Work item:
Please repeat the lines below exactly. Begin with the line containing "Q: Estimate Ansatz's values." and go on through the line containing "A: gap on the".

Given information:
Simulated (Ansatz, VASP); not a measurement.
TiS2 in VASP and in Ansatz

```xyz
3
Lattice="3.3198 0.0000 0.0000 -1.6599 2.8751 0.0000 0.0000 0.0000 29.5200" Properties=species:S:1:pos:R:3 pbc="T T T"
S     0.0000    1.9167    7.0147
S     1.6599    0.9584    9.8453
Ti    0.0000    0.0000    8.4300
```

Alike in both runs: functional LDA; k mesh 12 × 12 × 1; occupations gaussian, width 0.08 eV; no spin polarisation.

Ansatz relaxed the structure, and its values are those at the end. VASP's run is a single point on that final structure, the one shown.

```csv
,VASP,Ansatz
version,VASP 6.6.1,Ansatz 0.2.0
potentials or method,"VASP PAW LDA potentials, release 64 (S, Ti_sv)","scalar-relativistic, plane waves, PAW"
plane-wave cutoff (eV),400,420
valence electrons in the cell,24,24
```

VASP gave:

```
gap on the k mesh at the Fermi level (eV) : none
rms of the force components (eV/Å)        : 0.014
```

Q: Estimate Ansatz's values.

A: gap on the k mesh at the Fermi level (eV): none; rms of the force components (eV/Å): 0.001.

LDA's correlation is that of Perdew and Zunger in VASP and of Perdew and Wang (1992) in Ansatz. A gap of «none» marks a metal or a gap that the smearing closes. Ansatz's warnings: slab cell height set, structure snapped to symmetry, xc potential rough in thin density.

Exercise response:
Q: Estimate Ansatz's values.

A: gap on the k mesh at the Fermi level (eV): none; rms of the force components (eV/Å): 0.001.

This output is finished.